EXTRACTED ENTRIES ->
|---|
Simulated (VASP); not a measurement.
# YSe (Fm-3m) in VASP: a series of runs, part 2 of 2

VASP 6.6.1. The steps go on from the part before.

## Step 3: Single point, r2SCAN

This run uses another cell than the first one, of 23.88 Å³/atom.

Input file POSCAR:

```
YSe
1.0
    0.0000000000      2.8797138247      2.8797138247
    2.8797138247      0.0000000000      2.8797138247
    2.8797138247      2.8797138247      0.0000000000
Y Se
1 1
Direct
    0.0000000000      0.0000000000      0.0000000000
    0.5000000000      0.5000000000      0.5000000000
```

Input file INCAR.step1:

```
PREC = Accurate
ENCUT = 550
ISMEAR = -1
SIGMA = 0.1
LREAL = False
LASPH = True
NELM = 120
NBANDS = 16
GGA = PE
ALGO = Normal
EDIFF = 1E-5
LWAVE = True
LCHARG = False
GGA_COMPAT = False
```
|---|

ASSIGNMENT -> The full set of records must be transcribed character for character.

REPLY ->
Simulated (VASP); not a measurement.
# YSe (Fm-3m) in VASP: a series of runs, part 2 of 2

VASP 6.6.1. The steps go on from the part before.

## Step 3: Single point, r2SCAN

This run uses another cell than the first one, of 23.88 Å³/atom.

Input file POSCAR:

```
YSe
1.0
    0.0000000000      2.8797138247      2.8797138247
    2.8797138247      0.0000000000      2.8797138247
    2.8797138247      2.8797138247      0.0000000000
Y Se
1 1
Direct
    0.0000000000      0.0000000000      0.0000000000
    0.5000000000      0.5000000000      0.5000000000
```

Input file INCAR.step1:

```
PREC = Accurate
ENCUT = 550
ISMEAR = -1
SIGMA = 0.1
LREAL = False
LASPH = True
NELM = 120
NBANDS = 16
GGA = PE
ALGO = Normal
EDIFF = 1E-5
LWAVE = True
LCHARG = False
GGA_COMPAT = False
```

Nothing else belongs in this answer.